━━━━━ SUPPLIED MATERIAL ━━━━━
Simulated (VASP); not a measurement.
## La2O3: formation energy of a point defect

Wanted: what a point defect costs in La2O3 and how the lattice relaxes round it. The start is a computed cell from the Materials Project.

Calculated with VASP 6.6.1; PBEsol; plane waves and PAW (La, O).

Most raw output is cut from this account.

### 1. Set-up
━━━━━

● **BRIEF**
Return the listing in full, matching each word exactly.

● **TASK ANSWER**
Simulated (VASP); not a measurement.
## La2O3: formation energy of a point defect

Wanted: what a point defect costs in La2O3 and how the lattice relaxes round it. The start is a computed cell from the Materials Project.

Calculated with VASP 6.6.1; PBEsol; plane waves and PAW (La, O).

Most raw output is cut from this account.

### 1. Set-up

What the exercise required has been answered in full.